*Work item*. Print the complete set of entries exactly.

*Input data*.
-----

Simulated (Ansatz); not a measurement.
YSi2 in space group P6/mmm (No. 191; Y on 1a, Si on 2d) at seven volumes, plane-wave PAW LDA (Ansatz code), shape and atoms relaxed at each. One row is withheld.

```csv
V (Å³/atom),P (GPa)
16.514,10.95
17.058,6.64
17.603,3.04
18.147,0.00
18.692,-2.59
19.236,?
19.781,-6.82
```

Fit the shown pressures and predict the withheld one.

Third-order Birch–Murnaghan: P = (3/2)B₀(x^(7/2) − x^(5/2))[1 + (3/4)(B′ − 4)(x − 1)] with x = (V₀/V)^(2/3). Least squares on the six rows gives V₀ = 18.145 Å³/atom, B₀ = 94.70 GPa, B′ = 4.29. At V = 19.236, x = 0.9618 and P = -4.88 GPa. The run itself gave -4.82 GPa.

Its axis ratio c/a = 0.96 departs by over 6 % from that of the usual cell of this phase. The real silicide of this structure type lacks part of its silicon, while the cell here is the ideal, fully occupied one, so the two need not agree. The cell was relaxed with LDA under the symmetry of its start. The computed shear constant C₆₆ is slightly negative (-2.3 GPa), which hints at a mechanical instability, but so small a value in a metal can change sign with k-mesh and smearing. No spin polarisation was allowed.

-----

*Written response*.
Simulated (Ansatz); not a measurement.
YSi2 in space group P6/mmm (No. 191; Y on 1a, Si on 2d) at seven volumes, plane-wave PAW LDA (Ansatz code), shape and atoms relaxed at each. One row is withheld.

```csv
V (Å³/atom),P (GPa)
16.514,10.95
17.058,6.64
17.603,3.04
18.147,0.00
18.692,-2.59
19.236,?
19.781,-6.82
```

Fit the shown pressures and predict the withheld one.

Third-order Birch–Murnaghan: P = (3/2)B₀(x^(7/2) − x^(5/2))[1 + (3/4)(B′ − 4)(x − 1)] with x = (V₀/V)^(2/3). Least squares on the six rows gives V₀ = 18.145 Å³/atom, B₀ = 94.70 GPa, B′ = 4.29. At V = 19.236, x = 0.9618 and P = -4.88 GPa. The run itself gave -4.82 GPa.

Its axis ratio c/a = 0.96 departs by over 6 % from that of the usual cell of this phase. The real silicide of this structure type lacks part of its silicon, while the cell here is the ideal, fully occupied one, so the two need not agree. The cell was relaxed with LDA under the symmetry of its start. The computed shear constant C₆₆ is slightly negative (-2.3 GPa), which hints at a mechanical instability, but so small a value in a metal can change sign with k-mesh and smearing. No spin polarisation was allowed.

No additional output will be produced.